EXTRACTED DATA section start

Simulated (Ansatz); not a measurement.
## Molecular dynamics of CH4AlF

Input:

EXTRACTED DATA section end

EXERCISE |
Copy out the material word for word and line for line.

TASK RESPONSE |
Simulated (Ansatz); not a measurement.
## Molecular dynamics of CH4AlF

Input:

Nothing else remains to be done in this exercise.